◆ Activity
Output exactly the lines below, starting with the line that has "Geometry: GFN2-xTB." and going on through the line that has "### Describe the electrostatic potential map.", both included, and no other lines.

- - - - - - -
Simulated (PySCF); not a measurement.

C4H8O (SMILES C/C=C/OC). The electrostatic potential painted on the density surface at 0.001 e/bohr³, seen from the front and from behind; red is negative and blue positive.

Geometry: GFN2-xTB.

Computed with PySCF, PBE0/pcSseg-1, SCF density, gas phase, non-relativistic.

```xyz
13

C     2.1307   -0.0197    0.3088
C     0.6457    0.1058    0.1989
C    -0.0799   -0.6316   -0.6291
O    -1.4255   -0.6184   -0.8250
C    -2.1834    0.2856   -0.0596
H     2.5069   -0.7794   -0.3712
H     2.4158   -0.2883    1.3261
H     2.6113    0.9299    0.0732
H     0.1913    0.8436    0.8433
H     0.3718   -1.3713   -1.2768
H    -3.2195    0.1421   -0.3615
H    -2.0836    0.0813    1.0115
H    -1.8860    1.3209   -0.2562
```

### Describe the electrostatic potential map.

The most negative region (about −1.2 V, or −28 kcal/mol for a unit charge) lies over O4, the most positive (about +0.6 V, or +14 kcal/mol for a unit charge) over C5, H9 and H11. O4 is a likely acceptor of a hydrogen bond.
- - - - - - -

◆ Your response
Geometry: GFN2-xTB.

Computed with PySCF, PBE0/pcSseg-1, SCF density, gas phase, non-relativistic.

```xyz
13

C     2.1307   -0.0197    0.3088
C     0.6457    0.1058    0.1989
C    -0.0799   -0.6316   -0.6291
O    -1.4255   -0.6184   -0.8250
C    -2.1834    0.2856   -0.0596
H     2.5069   -0.7794   -0.3712
H     2.4158   -0.2883    1.3261
H     2.6113    0.9299    0.0732
H     0.1913    0.8436    0.8433
H     0.3718   -1.3713   -1.2768
H    -3.2195    0.1421   -0.3615
H    -2.0836    0.0813    1.0115
H    -1.8860    1.3209   -0.2562
```

### Describe the electrostatic potential map.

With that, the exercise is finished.